Transcribe every record that appears below, exactly and in full.

╭──

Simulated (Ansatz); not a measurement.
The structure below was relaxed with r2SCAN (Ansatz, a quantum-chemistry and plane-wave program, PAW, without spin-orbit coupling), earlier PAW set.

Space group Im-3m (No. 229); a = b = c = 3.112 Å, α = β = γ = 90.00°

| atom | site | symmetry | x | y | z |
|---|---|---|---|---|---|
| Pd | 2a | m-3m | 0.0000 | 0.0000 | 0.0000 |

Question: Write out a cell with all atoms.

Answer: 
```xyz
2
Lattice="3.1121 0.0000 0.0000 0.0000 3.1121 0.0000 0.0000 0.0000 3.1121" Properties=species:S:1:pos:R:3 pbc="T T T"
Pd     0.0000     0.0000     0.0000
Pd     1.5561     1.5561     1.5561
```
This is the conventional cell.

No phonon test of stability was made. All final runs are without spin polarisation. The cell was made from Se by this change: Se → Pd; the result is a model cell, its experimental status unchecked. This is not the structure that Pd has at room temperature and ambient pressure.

╰──

-- Answer box --
Simulated (Ansatz); not a measurement.
The structure below was relaxed with r2SCAN (Ansatz, a quantum-chemistry and plane-wave program, PAW, without spin-orbit coupling), earlier PAW set.

Space group Im-3m (No. 229); a = b = c = 3.112 Å, α = β = γ = 90.00°

| atom | site | symmetry | x | y | z |
|---|---|---|---|---|---|
| Pd | 2a | m-3m | 0.0000 | 0.0000 | 0.0000 |

Question: Write out a cell with all atoms.

Answer: 
```xyz
2
Lattice="3.1121 0.0000 0.0000 0.0000 3.1121 0.0000 0.0000 0.0000 3.1121" Properties=species:S:1:pos:R:3 pbc="T T T"
Pd     0.0000     0.0000     0.0000
Pd     1.5561     1.5561     1.5561
```
This is the conventional cell.

No phonon test of stability was made. All final runs are without spin polarisation. The cell was made from Se by this change: Se → Pd; the result is a model cell, its experimental status unchecked. This is not the structure that Pd has at room temperature and ambient pressure.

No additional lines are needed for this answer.